++++ Data excerpts

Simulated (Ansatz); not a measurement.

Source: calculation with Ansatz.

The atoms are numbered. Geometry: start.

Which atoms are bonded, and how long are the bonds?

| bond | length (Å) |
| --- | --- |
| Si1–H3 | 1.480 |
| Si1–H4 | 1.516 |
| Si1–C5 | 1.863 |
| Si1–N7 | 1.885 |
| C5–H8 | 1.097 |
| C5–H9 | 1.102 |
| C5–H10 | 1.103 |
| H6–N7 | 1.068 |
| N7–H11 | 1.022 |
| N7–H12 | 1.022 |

++++++++

Output every record in full, exactly as it was given.

Simulated (Ansatz); not a measurement.

Source: calculation with Ansatz.

The atoms are numbered. Geometry: start.

Which atoms are bonded, and how long are the bonds?

| bond | length (Å) |
| --- | --- |
| Si1–H3 | 1.480 |
| Si1–H4 | 1.516 |
| Si1–C5 | 1.863 |
| Si1–N7 | 1.885 |
| C5–H8 | 1.097 |
| C5–H9 | 1.102 |
| C5–H10 | 1.103 |
| H6–N7 | 1.068 |
| N7–H11 | 1.022 |
| N7–H12 | 1.022 |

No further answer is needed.